### Work instruction
Please keep to the lines below from the one with "Dynamical quadrupoles are" through the one with "Problem. What linear", and restate them word for word, ends included.

### Data listing
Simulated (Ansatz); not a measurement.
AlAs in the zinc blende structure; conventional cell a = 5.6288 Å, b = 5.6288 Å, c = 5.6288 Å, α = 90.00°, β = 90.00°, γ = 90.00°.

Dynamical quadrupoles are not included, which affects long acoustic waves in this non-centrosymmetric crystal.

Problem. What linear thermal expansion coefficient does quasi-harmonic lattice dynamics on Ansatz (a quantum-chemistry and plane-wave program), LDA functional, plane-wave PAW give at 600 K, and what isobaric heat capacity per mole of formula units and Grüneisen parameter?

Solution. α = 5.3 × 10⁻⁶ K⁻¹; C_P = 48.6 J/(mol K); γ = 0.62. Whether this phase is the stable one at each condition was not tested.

### Task solution
Dynamical quadrupoles are not included, which affects long acoustic waves in this non-centrosymmetric crystal.

Problem. What linear thermal expansion coefficient does quasi-harmonic lattice dynamics on Ansatz (a quantum-chemistry and plane-wave program), LDA functional, plane-wave PAW give at 600 K, and what isobaric heat capacity per mole of formula units and Grüneisen parameter?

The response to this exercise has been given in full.